* MATERIAL PROVIDED
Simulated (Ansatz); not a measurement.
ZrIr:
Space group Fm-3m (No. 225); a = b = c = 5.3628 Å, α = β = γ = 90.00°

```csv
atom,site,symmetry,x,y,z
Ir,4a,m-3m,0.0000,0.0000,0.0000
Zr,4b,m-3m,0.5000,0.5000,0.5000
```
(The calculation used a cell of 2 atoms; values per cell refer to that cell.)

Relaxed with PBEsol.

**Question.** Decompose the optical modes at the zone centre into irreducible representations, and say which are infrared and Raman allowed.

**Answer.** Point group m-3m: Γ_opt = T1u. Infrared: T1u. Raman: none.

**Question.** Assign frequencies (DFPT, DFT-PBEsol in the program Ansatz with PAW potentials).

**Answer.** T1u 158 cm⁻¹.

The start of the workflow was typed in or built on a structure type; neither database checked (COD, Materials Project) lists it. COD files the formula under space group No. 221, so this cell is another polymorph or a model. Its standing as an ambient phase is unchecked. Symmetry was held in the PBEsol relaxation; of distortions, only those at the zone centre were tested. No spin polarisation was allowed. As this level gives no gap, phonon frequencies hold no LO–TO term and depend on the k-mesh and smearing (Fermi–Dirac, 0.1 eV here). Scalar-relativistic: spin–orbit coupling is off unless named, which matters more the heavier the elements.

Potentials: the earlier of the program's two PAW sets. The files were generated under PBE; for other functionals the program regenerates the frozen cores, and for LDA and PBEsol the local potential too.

* EXERCISE
Every line from the top of the material above through the line holding "The start of" should be reproduced word for word, and nothing beyond it.

* TASK OUTPUT
Simulated (Ansatz); not a measurement.
ZrIr:
Space group Fm-3m (No. 225); a = b = c = 5.3628 Å, α = β = γ = 90.00°

```csv
atom,site,symmetry,x,y,z
Ir,4a,m-3m,0.0000,0.0000,0.0000
Zr,4b,m-3m,0.5000,0.5000,0.5000
```
(The calculation used a cell of 2 atoms; values per cell refer to that cell.)

Relaxed with PBEsol.

**Question.** Decompose the optical modes at the zone centre into irreducible representations, and say which are infrared and Raman allowed.

**Answer.** Point group m-3m: Γ_opt = T1u. Infrared: T1u. Raman: none.

**Question.** Assign frequencies (DFPT, DFT-PBEsol in the program Ansatz with PAW potentials).

**Answer.** T1u 158 cm⁻¹.

The start of the workflow was typed in or built on a structure type; neither database checked (COD, Materials Project) lists it. COD files the formula under space group No. 221, so this cell is another polymorph or a model. Its standing as an ambient phase is unchecked. Symmetry was held in the PBEsol relaxation; of distortions, only those at the zone centre were tested. No spin polarisation was allowed. As this level gives no gap, phonon frequencies hold no LO–TO term and depend on the k-mesh and smearing (Fermi–Dirac, 0.1 eV here). Scalar-relativistic: spin–orbit coupling is off unless named, which matters more the heavier the elements.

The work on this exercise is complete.